** Work item **
What is needed is a word-for-word copy of the records below.

________________________________________
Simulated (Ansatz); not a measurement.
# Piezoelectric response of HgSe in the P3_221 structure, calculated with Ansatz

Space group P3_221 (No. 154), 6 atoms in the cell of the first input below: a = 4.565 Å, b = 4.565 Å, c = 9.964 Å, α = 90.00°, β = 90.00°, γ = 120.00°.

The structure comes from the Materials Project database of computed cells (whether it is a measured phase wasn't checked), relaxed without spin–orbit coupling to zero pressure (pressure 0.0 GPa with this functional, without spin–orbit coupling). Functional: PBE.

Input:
________________________________________

** Exercise solution **
Simulated (Ansatz); not a measurement.
# Piezoelectric response of HgSe in the P3_221 structure, calculated with Ansatz

Space group P3_221 (No. 154), 6 atoms in the cell of the first input below: a = 4.565 Å, b = 4.565 Å, c = 9.964 Å, α = 90.00°, β = 90.00°, γ = 120.00°.

The structure comes from the Materials Project database of computed cells (whether it is a measured phase wasn't checked), relaxed without spin–orbit coupling to zero pressure (pressure 0.0 GPa with this functional, without spin–orbit coupling). Functional: PBE.

Input:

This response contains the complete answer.